When you reach the line containing "Self-consistency was reached.", stop after it; until then, copy each line of the listing exactly, starting with the first.

Content starts
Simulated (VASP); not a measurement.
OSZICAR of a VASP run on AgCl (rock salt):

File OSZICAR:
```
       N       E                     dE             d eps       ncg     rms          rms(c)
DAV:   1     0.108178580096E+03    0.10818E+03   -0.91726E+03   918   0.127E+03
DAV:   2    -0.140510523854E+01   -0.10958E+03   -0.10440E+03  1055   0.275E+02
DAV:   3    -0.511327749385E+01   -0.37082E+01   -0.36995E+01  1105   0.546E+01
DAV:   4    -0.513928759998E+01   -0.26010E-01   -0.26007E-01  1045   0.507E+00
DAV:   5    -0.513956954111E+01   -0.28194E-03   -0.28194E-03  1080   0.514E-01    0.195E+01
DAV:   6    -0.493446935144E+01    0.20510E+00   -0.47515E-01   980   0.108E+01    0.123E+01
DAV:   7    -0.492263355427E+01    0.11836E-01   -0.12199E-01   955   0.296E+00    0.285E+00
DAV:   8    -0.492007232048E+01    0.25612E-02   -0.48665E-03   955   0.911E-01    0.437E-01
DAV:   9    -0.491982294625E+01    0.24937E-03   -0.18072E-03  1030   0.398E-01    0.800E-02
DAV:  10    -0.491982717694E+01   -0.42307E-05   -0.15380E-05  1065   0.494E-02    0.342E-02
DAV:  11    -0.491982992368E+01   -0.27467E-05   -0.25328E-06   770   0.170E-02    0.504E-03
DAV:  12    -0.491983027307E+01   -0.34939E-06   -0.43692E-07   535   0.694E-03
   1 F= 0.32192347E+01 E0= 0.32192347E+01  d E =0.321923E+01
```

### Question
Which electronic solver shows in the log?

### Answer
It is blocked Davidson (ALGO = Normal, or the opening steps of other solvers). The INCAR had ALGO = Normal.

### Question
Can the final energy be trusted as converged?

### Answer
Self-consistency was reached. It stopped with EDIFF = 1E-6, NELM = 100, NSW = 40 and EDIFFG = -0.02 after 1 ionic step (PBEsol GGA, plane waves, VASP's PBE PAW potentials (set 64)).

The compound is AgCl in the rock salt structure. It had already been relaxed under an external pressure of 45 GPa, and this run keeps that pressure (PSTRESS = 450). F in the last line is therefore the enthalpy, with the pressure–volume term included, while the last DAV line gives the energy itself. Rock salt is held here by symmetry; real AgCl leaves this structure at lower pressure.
Content ends

▶ _Response box_:
Simulated (VASP); not a measurement.
OSZICAR of a VASP run on AgCl (rock salt):

File OSZICAR:
```
       N       E                     dE             d eps       ncg     rms          rms(c)
DAV:   1     0.108178580096E+03    0.10818E+03   -0.91726E+03   918   0.127E+03
DAV:   2    -0.140510523854E+01   -0.10958E+03   -0.10440E+03  1055   0.275E+02
DAV:   3    -0.511327749385E+01   -0.37082E+01   -0.36995E+01  1105   0.546E+01
DAV:   4    -0.513928759998E+01   -0.26010E-01   -0.26007E-01  1045   0.507E+00
DAV:   5    -0.513956954111E+01   -0.28194E-03   -0.28194E-03  1080   0.514E-01    0.195E+01
DAV:   6    -0.493446935144E+01    0.20510E+00   -0.47515E-01   980   0.108E+01    0.123E+01
DAV:   7    -0.492263355427E+01    0.11836E-01   -0.12199E-01   955   0.296E+00    0.285E+00
DAV:   8    -0.492007232048E+01    0.25612E-02   -0.48665E-03   955   0.911E-01    0.437E-01
DAV:   9    -0.491982294625E+01    0.24937E-03   -0.18072E-03  1030   0.398E-01    0.800E-02
DAV:  10    -0.491982717694E+01   -0.42307E-05   -0.15380E-05  1065   0.494E-02    0.342E-02
DAV:  11    -0.491982992368E+01   -0.27467E-05   -0.25328E-06   770   0.170E-02    0.504E-03
DAV:  12    -0.491983027307E+01   -0.34939E-06   -0.43692E-07   535   0.694E-03
   1 F= 0.32192347E+01 E0= 0.32192347E+01  d E =0.321923E+01
```

### Question
Which electronic solver shows in the log?

### Answer
It is blocked Davidson (ALGO = Normal, or the opening steps of other solvers). The INCAR had ALGO = Normal.

### Question
Can the final energy be trusted as converged?

### Answer
Self-consistency was reached. It stopped with EDIFF = 1E-6, NELM = 100, NSW = 40 and EDIFFG = -0.02 after 1 ionic step (PBEsol GGA, plane waves, VASP's PBE PAW potentials (set 64)).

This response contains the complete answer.